EXTRACTED INFORMATION ->
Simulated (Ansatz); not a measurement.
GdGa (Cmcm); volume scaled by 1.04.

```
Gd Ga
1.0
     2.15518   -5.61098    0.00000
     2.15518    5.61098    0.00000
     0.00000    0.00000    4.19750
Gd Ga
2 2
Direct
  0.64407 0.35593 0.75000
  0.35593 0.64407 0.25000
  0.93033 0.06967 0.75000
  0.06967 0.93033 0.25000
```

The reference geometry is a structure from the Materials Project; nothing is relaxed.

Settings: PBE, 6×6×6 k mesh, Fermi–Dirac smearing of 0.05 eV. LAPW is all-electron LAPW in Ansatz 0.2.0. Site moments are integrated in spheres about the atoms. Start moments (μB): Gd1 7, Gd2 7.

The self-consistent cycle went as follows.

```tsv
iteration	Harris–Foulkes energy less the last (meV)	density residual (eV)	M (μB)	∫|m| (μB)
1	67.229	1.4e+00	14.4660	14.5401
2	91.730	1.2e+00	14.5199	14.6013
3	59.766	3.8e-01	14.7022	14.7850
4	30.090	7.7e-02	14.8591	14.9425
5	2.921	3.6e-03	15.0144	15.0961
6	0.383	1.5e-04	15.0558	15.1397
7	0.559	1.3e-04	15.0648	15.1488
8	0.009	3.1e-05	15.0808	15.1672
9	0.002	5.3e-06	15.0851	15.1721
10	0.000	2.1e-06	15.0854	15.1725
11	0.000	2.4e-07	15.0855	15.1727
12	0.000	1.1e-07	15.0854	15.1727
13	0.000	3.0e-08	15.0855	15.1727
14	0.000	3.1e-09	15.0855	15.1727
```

ACTION ITEM ->
Take the material above and return all of it exactly.

YOUR RESPONSE ->
Simulated (Ansatz); not a measurement.
GdGa (Cmcm); volume scaled by 1.04.

```
Gd Ga
1.0
     2.15518   -5.61098    0.00000
     2.15518    5.61098    0.00000
     0.00000    0.00000    4.19750
Gd Ga
2 2
Direct
  0.64407 0.35593 0.75000
  0.35593 0.64407 0.25000
  0.93033 0.06967 0.75000
  0.06967 0.93033 0.25000
```

The reference geometry is a structure from the Materials Project; nothing is relaxed.

Settings: PBE, 6×6×6 k mesh, Fermi–Dirac smearing of 0.05 eV. LAPW is all-electron LAPW in Ansatz 0.2.0. Site moments are integrated in spheres about the atoms. Start moments (μB): Gd1 7, Gd2 7.

The self-consistent cycle went as follows.

```tsv
iteration	Harris–Foulkes energy less the last (meV)	density residual (eV)	M (μB)	∫|m| (μB)
1	67.229	1.4e+00	14.4660	14.5401
2	91.730	1.2e+00	14.5199	14.6013
3	59.766	3.8e-01	14.7022	14.7850
4	30.090	7.7e-02	14.8591	14.9425
5	2.921	3.6e-03	15.0144	15.0961
6	0.383	1.5e-04	15.0558	15.1397
7	0.559	1.3e-04	15.0648	15.1488
8	0.009	3.1e-05	15.0808	15.1672
9	0.002	5.3e-06	15.0851	15.1721
10	0.000	2.1e-06	15.0854	15.1725
11	0.000	2.4e-07	15.0855	15.1727
12	0.000	1.1e-07	15.0854	15.1727
13	0.000	3.0e-08	15.0855	15.1727
14	0.000	3.1e-09	15.0855	15.1727
```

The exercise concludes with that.